**Brief**
Exact copies of the records below are required.

**Records supplied**
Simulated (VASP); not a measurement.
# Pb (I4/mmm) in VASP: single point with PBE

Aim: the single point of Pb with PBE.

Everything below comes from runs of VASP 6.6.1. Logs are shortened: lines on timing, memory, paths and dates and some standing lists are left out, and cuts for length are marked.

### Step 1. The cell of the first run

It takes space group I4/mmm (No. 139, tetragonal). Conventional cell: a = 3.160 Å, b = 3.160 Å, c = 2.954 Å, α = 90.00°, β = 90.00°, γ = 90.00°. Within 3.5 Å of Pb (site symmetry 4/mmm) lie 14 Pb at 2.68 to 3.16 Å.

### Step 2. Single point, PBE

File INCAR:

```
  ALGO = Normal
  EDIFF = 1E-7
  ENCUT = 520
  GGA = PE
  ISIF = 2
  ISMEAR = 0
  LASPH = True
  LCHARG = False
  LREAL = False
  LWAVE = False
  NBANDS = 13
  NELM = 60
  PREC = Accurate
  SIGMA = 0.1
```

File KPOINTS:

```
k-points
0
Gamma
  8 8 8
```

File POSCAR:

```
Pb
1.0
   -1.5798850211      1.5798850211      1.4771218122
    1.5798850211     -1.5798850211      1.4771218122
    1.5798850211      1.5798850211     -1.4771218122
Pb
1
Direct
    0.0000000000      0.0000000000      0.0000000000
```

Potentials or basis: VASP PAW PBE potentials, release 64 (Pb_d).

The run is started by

**Solution**
Simulated (VASP); not a measurement.
# Pb (I4/mmm) in VASP: single point with PBE

Aim: the single point of Pb with PBE.

Everything below comes from runs of VASP 6.6.1. Logs are shortened: lines on timing, memory, paths and dates and some standing lists are left out, and cuts for length are marked.

### Step 1. The cell of the first run

It takes space group I4/mmm (No. 139, tetragonal). Conventional cell: a = 3.160 Å, b = 3.160 Å, c = 2.954 Å, α = 90.00°, β = 90.00°, γ = 90.00°. Within 3.5 Å of Pb (site symmetry 4/mmm) lie 14 Pb at 2.68 to 3.16 Å.

### Step 2. Single point, PBE

File INCAR:

```
  ALGO = Normal
  EDIFF = 1E-7
  ENCUT = 520
  GGA = PE
  ISIF = 2
  ISMEAR = 0
  LASPH = True
  LCHARG = False
  LREAL = False
  LWAVE = False
  NBANDS = 13
  NELM = 60
  PREC = Accurate
  SIGMA = 0.1
```

File KPOINTS:

```
k-points
0
Gamma
  8 8 8
```

File POSCAR:

```
Pb
1.0
   -1.5798850211      1.5798850211      1.4771218122
    1.5798850211     -1.5798850211      1.4771218122
    1.5798850211      1.5798850211     -1.4771218122
Pb
1
Direct
    0.0000000000      0.0000000000      0.0000000000
```

Potentials or basis: VASP PAW PBE potentials, release 64 (Pb_d).

The run is started by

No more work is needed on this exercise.